→ Work order
Keeping every word the same, return the listing from its first line until the line holding "An input for" has been returned as well.

→ Data for analysis
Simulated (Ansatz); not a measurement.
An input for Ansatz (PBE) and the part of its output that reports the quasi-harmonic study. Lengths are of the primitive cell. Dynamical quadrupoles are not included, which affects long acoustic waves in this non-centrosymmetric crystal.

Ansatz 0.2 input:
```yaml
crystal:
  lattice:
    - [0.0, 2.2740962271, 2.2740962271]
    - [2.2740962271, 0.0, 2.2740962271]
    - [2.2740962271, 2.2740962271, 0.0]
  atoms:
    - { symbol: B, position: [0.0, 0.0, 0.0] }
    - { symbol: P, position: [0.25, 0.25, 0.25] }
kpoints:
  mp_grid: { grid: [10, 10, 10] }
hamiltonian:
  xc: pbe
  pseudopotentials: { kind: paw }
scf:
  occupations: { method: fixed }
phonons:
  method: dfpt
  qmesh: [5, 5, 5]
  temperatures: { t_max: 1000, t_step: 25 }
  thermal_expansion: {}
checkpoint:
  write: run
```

→ Exercise output
Simulated (Ansatz); not a measurement.
An input for Ansatz (PBE) and the part of its output that reports the quasi-harmonic study. Lengths are of the primitive cell. Dynamical quadrupoles are not included, which affects long acoustic waves in this non-centrosymmetric crystal.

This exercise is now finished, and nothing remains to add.